Material shown>
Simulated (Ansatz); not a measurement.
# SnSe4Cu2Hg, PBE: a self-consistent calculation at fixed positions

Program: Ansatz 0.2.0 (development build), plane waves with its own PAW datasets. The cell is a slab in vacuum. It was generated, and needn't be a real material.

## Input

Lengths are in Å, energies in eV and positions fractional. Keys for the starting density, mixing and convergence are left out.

Exercise> Nothing should be dropped: transcribe all the material exactly.

Written answer>
Simulated (Ansatz); not a measurement.
# SnSe4Cu2Hg, PBE: a self-consistent calculation at fixed positions

Program: Ansatz 0.2.0 (development build), plane waves with its own PAW datasets. The cell is a slab in vacuum. It was generated, and needn't be a real material.

## Input

Lengths are in Å, energies in eV and positions fractional. Keys for the starting density, mixing and convergence are left out.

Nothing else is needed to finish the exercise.